### WORK INSTRUCTION
Please write out every record below exactly as it stands.

### DATA EXTRACTS
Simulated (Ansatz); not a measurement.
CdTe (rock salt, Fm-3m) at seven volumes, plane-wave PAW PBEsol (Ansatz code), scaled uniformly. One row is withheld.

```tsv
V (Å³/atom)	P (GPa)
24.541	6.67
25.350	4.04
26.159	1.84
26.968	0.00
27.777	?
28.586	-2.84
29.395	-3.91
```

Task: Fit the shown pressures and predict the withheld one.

### RESULT
Simulated (Ansatz); not a measurement.
CdTe (rock salt, Fm-3m) at seven volumes, plane-wave PAW PBEsol (Ansatz code), scaled uniformly. One row is withheld.

```tsv
V (Å³/atom)	P (GPa)
24.541	6.67
25.350	4.04
26.159	1.84
26.968	0.00
27.777	?
28.586	-2.84
29.395	-3.91
```

Task: Fit the shown pressures and predict the withheld one.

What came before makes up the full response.